**DATA PROVIDED**
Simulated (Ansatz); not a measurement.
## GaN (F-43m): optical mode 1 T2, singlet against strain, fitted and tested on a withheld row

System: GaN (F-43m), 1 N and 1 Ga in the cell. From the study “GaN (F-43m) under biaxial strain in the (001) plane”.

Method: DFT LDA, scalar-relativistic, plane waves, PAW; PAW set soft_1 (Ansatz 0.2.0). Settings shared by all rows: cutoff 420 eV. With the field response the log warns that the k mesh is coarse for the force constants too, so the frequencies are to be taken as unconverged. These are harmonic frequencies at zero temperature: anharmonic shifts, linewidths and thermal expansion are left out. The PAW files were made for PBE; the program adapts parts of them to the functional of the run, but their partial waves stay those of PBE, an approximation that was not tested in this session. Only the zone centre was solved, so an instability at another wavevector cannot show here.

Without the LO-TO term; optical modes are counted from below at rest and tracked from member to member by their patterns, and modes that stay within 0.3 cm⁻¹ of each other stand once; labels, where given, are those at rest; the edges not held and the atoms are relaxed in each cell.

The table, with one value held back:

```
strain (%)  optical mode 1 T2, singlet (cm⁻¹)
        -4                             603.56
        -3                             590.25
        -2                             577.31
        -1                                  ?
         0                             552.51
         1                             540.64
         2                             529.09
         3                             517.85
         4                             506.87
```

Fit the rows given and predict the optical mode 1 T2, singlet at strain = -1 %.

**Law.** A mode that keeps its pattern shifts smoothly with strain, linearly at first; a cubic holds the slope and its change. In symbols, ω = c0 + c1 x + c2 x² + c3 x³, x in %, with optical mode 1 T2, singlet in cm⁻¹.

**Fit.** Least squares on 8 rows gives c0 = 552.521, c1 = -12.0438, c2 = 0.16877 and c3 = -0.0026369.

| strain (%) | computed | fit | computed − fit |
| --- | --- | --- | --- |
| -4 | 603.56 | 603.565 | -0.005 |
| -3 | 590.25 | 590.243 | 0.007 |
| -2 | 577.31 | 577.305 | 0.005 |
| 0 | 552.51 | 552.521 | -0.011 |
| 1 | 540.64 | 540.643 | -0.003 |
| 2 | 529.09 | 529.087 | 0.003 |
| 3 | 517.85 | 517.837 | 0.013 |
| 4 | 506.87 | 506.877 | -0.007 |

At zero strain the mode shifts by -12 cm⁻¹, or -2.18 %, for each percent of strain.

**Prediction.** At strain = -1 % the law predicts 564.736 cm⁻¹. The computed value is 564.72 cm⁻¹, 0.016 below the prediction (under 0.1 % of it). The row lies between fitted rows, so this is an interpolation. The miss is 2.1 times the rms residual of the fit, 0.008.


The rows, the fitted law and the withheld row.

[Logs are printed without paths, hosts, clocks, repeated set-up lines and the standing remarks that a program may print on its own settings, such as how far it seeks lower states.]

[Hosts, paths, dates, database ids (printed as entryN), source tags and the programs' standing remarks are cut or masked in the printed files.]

**BRIEF**
Lines from the first one above through the line containing "Fit the rows" are to be retyped exactly, both included, and nothing more.

**TASK RESULT**
Simulated (Ansatz); not a measurement.
## GaN (F-43m): optical mode 1 T2, singlet against strain, fitted and tested on a withheld row

System: GaN (F-43m), 1 N and 1 Ga in the cell. From the study “GaN (F-43m) under biaxial strain in the (001) plane”.

Method: DFT LDA, scalar-relativistic, plane waves, PAW; PAW set soft_1 (Ansatz 0.2.0). Settings shared by all rows: cutoff 420 eV. With the field response the log warns that the k mesh is coarse for the force constants too, so the frequencies are to be taken as unconverged. These are harmonic frequencies at zero temperature: anharmonic shifts, linewidths and thermal expansion are left out. The PAW files were made for PBE; the program adapts parts of them to the functional of the run, but their partial waves stay those of PBE, an approximation that was not tested in this session. Only the zone centre was solved, so an instability at another wavevector cannot show here.

Without the LO-TO term; optical modes are counted from below at rest and tracked from member to member by their patterns, and modes that stay within 0.3 cm⁻¹ of each other stand once; labels, where given, are those at rest; the edges not held and the atoms are relaxed in each cell.

The table, with one value held back:

```
strain (%)  optical mode 1 T2, singlet (cm⁻¹)
        -4                             603.56
        -3                             590.25
        -2                             577.31
        -1                                  ?
         0                             552.51
         1                             540.64
         2                             529.09
         3                             517.85
         4                             506.87
```

Fit the rows given and predict the optical mode 1 T2, singlet at strain = -1 %.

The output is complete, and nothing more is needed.